========================

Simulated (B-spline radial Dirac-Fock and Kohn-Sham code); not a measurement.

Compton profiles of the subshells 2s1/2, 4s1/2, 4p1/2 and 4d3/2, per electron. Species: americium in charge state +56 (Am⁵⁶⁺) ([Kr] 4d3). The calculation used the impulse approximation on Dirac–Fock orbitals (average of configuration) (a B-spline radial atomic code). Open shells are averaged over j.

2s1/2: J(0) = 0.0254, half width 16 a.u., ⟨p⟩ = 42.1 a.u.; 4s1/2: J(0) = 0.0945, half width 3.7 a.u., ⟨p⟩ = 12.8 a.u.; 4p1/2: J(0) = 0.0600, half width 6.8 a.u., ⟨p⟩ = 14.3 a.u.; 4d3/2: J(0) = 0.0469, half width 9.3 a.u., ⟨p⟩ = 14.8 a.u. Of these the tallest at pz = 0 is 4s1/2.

========================

The data above is to be restated line for line, word for word.

◆ ANSWER BOX:
Simulated (B-spline radial Dirac-Fock and Kohn-Sham code); not a measurement.

Compton profiles of the subshells 2s1/2, 4s1/2, 4p1/2 and 4d3/2, per electron. Species: americium in charge state +56 (Am⁵⁶⁺) ([Kr] 4d3). The calculation used the impulse approximation on Dirac–Fock orbitals (average of configuration) (a B-spline radial atomic code). Open shells are averaged over j.

2s1/2: J(0) = 0.0254, half width 16 a.u., ⟨p⟩ = 42.1 a.u.; 4s1/2: J(0) = 0.0945, half width 3.7 a.u., ⟨p⟩ = 12.8 a.u.; 4p1/2: J(0) = 0.0600, half width 6.8 a.u., ⟨p⟩ = 14.3 a.u.; 4d3/2: J(0) = 0.0469, half width 9.3 a.u., ⟨p⟩ = 14.8 a.u. Of these the tallest at pz = 0 is 4s1/2.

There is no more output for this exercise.